[Start of section]

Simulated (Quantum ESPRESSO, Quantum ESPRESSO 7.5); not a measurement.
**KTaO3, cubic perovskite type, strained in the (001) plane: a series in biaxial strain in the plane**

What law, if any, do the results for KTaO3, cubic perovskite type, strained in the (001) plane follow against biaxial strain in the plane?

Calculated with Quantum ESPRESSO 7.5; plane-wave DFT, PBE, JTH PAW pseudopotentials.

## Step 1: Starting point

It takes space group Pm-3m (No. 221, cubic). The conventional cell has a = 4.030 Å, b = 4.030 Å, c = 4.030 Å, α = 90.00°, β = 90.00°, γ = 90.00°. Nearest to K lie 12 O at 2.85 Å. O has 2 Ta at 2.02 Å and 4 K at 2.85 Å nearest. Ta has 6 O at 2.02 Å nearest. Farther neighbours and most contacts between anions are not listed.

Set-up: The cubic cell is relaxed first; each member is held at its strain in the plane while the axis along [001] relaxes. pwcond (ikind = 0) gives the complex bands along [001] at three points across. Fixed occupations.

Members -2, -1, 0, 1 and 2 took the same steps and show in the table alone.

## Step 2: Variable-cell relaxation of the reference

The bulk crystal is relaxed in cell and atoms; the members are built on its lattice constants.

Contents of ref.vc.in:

[End of section]

> Work instruction
Retype every line up to and including the one that contains "## Step 1: Starting point", beginning at the first line of the records, with no edits.

> Exercise result
Simulated (Quantum ESPRESSO, Quantum ESPRESSO 7.5); not a measurement.
**KTaO3, cubic perovskite type, strained in the (001) plane: a series in biaxial strain in the plane**

What law, if any, do the results for KTaO3, cubic perovskite type, strained in the (001) plane follow against biaxial strain in the plane?

Calculated with Quantum ESPRESSO 7.5; plane-wave DFT, PBE, JTH PAW pseudopotentials.

## Step 1: Starting point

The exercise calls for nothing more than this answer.